GIVEN ENTRIES Start Marker

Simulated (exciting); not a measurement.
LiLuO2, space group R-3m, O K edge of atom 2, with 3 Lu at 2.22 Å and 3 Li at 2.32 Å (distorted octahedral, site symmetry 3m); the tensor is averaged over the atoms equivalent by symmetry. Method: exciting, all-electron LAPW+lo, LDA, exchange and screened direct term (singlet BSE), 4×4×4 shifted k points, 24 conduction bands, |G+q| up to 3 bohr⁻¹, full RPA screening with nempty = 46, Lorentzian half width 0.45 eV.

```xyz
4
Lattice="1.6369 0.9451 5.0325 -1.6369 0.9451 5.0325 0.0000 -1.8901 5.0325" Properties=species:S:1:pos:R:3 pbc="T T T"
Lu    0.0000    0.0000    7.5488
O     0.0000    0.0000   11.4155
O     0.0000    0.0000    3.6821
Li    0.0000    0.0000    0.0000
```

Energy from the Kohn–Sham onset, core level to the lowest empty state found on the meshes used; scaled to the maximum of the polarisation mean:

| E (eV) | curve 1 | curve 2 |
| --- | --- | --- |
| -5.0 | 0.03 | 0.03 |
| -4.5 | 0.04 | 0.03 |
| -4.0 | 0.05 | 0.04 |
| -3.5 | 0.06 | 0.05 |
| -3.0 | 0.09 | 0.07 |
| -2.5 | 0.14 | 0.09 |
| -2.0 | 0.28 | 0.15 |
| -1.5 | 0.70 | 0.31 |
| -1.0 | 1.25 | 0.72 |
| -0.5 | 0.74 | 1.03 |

GIVEN ENTRIES End Marker

_EXERCISE:_ All of the records above are to be copied exactly.

_RESPONSE AREA:_
Simulated (exciting); not a measurement.
LiLuO2, space group R-3m, O K edge of atom 2, with 3 Lu at 2.22 Å and 3 Li at 2.32 Å (distorted octahedral, site symmetry 3m); the tensor is averaged over the atoms equivalent by symmetry. Method: exciting, all-electron LAPW+lo, LDA, exchange and screened direct term (singlet BSE), 4×4×4 shifted k points, 24 conduction bands, |G+q| up to 3 bohr⁻¹, full RPA screening with nempty = 46, Lorentzian half width 0.45 eV.

```xyz
4
Lattice="1.6369 0.9451 5.0325 -1.6369 0.9451 5.0325 0.0000 -1.8901 5.0325" Properties=species:S:1:pos:R:3 pbc="T T T"
Lu    0.0000    0.0000    7.5488
O     0.0000    0.0000   11.4155
O     0.0000    0.0000    3.6821
Li    0.0000    0.0000    0.0000
```

Energy from the Kohn–Sham onset, core level to the lowest empty state found on the meshes used; scaled to the maximum of the polarisation mean:

| E (eV) | curve 1 | curve 2 |
| --- | --- | --- |
| -5.0 | 0.03 | 0.03 |
| -4.5 | 0.04 | 0.03 |
| -4.0 | 0.05 | 0.04 |
| -3.5 | 0.06 | 0.05 |
| -3.0 | 0.09 | 0.07 |
| -2.5 | 0.14 | 0.09 |
| -2.0 | 0.28 | 0.15 |
| -1.5 | 0.70 | 0.31 |
| -1.0 | 1.25 | 0.72 |
| -0.5 | 0.74 | 1.03 |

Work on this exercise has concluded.